▶ **Work order**
An unaltered copy of every line below is the expected output.

[Opening Supplied information section]
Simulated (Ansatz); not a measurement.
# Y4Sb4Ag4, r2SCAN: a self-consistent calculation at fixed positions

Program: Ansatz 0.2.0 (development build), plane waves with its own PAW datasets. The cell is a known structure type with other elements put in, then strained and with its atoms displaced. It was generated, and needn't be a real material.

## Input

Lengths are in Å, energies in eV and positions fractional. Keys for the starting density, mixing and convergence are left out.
[Closing Supplied information section]

▶ **Exercise solution**
Simulated (Ansatz); not a measurement.
# Y4Sb4Ag4, r2SCAN: a self-consistent calculation at fixed positions

Program: Ansatz 0.2.0 (development build), plane waves with its own PAW datasets. The cell is a known structure type with other elements put in, then strained and with its atoms displaced. It was generated, and needn't be a real material.

## Input

Lengths are in Å, energies in eV and positions fractional. Keys for the starting density, mixing and convergence are left out.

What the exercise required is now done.